- - - - -

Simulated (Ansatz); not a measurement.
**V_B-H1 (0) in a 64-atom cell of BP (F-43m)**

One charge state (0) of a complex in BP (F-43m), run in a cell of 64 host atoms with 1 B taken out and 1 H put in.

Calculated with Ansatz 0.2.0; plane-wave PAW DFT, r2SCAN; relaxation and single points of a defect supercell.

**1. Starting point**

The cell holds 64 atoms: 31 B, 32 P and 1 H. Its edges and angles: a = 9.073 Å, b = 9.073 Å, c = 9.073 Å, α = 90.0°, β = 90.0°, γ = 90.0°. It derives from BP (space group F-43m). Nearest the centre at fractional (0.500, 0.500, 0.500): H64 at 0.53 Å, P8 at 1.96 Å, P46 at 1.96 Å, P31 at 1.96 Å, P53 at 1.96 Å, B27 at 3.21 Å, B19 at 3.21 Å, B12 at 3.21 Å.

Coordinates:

- - - - -

# WORK INSTRUCTION:
Line for line, set down the listing above again.

# TASK ANSWER:
Simulated (Ansatz); not a measurement.
**V_B-H1 (0) in a 64-atom cell of BP (F-43m)**

One charge state (0) of a complex in BP (F-43m), run in a cell of 64 host atoms with 1 B taken out and 1 H put in.

Calculated with Ansatz 0.2.0; plane-wave PAW DFT, r2SCAN; relaxation and single points of a defect supercell.

**1. Starting point**

The cell holds 64 atoms: 31 B, 32 P and 1 H. Its edges and angles: a = 9.073 Å, b = 9.073 Å, c = 9.073 Å, α = 90.0°, β = 90.0°, γ = 90.0°. It derives from BP (space group F-43m). Nearest the centre at fractional (0.500, 0.500, 0.500): H64 at 0.53 Å, P8 at 1.96 Å, P46 at 1.96 Å, P31 at 1.96 Å, P53 at 1.96 Å, B27 at 3.21 Å, B19 at 3.21 Å, B12 at 3.21 Å.

Coordinates:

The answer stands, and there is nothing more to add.